··· Supplied information ···

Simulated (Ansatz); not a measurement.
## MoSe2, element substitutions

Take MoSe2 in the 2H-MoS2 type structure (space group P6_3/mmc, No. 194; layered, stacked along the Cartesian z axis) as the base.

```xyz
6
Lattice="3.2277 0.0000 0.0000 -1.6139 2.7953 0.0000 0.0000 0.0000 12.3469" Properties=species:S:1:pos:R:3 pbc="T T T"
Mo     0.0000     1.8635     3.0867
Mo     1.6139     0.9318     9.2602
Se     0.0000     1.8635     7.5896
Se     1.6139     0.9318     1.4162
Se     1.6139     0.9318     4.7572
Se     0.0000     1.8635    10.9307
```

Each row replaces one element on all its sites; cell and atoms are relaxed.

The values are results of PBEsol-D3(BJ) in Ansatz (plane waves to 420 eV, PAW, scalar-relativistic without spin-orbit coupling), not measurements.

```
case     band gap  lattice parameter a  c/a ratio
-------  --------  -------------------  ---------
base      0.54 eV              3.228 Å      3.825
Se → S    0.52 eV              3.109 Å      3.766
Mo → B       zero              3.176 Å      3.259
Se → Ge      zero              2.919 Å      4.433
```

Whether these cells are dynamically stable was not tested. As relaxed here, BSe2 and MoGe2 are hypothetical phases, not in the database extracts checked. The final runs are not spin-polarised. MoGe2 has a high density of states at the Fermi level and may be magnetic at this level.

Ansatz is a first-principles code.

···

__Exercise__
Return each record exactly as given.

__Exercise solution__
Simulated (Ansatz); not a measurement.
## MoSe2, element substitutions

Take MoSe2 in the 2H-MoS2 type structure (space group P6_3/mmc, No. 194; layered, stacked along the Cartesian z axis) as the base.

```xyz
6
Lattice="3.2277 0.0000 0.0000 -1.6139 2.7953 0.0000 0.0000 0.0000 12.3469" Properties=species:S:1:pos:R:3 pbc="T T T"
Mo     0.0000     1.8635     3.0867
Mo     1.6139     0.9318     9.2602
Se     0.0000     1.8635     7.5896
Se     1.6139     0.9318     1.4162
Se     1.6139     0.9318     4.7572
Se     0.0000     1.8635    10.9307
```

Each row replaces one element on all its sites; cell and atoms are relaxed.

The values are results of PBEsol-D3(BJ) in Ansatz (plane waves to 420 eV, PAW, scalar-relativistic without spin-orbit coupling), not measurements.

```
case     band gap  lattice parameter a  c/a ratio
-------  --------  -------------------  ---------
base      0.54 eV              3.228 Å      3.825
Se → S    0.52 eV              3.109 Å      3.766
Mo → B       zero              3.176 Å      3.259
Se → Ge      zero              2.919 Å      4.433
```

Whether these cells are dynamically stable was not tested. As relaxed here, BSe2 and MoGe2 are hypothetical phases, not in the database extracts checked. The final runs are not spin-polarised. MoGe2 has a high density of states at the Fermi level and may be magnetic at this level.

Ansatz is a first-principles code.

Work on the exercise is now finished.